Give the data a second time, exactly and in full.

-- EXTRACTED ENTRIES follows --

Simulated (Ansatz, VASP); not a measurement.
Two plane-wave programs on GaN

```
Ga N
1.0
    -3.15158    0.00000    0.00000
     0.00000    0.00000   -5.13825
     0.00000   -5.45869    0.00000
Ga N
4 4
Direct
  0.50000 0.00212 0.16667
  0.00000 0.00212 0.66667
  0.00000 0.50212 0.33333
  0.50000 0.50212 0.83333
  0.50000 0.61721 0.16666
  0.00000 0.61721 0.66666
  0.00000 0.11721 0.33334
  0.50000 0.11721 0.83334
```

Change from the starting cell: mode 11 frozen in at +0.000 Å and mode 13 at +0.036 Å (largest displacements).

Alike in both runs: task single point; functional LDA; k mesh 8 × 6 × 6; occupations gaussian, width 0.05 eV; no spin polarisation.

-- EXTRACTED ENTRIES concluded --

→ **WRITTEN RESPONSE**
Simulated (Ansatz, VASP); not a measurement.
Two plane-wave programs on GaN

```
Ga N
1.0
    -3.15158    0.00000    0.00000
     0.00000    0.00000   -5.13825
     0.00000   -5.45869    0.00000
Ga N
4 4
Direct
  0.50000 0.00212 0.16667
  0.00000 0.00212 0.66667
  0.00000 0.50212 0.33333
  0.50000 0.50212 0.83333
  0.50000 0.61721 0.16666
  0.00000 0.61721 0.66666
  0.00000 0.11721 0.33334
  0.50000 0.11721 0.83334
```

Change from the starting cell: mode 11 frozen in at +0.000 Å and mode 13 at +0.036 Å (largest displacements).

Alike in both runs: task single point; functional LDA; k mesh 8 × 6 × 6; occupations gaussian, width 0.05 eV; no spin polarisation.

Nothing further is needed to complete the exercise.